ENTRIES SHOWN »
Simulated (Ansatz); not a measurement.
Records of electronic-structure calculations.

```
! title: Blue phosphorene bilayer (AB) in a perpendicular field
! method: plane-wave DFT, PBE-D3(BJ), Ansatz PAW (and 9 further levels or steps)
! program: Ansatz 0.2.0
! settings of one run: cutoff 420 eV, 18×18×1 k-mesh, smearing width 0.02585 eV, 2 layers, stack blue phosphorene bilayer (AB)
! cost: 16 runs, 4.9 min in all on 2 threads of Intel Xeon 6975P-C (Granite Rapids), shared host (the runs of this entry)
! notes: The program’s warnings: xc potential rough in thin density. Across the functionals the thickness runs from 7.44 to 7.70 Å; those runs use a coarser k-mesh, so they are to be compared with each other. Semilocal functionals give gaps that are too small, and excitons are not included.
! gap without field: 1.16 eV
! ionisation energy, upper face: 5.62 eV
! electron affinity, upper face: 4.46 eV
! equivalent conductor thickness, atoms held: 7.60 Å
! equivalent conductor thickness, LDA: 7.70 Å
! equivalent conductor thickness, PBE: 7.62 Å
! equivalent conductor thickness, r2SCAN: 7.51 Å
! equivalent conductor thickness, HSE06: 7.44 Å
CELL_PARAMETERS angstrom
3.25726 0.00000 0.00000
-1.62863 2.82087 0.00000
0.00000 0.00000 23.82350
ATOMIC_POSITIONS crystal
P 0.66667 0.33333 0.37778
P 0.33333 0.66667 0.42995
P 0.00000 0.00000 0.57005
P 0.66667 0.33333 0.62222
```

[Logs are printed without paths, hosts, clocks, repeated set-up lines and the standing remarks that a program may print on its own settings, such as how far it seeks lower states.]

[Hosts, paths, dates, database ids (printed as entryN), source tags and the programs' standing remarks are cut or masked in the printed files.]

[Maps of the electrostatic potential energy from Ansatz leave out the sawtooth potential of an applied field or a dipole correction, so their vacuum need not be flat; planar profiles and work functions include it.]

WORK ORDER »
Going back to the entries above, set down exactly the lines that begin at the one with "[Logs are printed" and end at the one with "[Hosts, paths, dates, database", both included, and nothing else.

RESULT »
[Logs are printed without paths, hosts, clocks, repeated set-up lines and the standing remarks that a program may print on its own settings, such as how far it seeks lower states.]

[Hosts, paths, dates, database ids (printed as entryN), source tags and the programs' standing remarks are cut or masked in the printed files.]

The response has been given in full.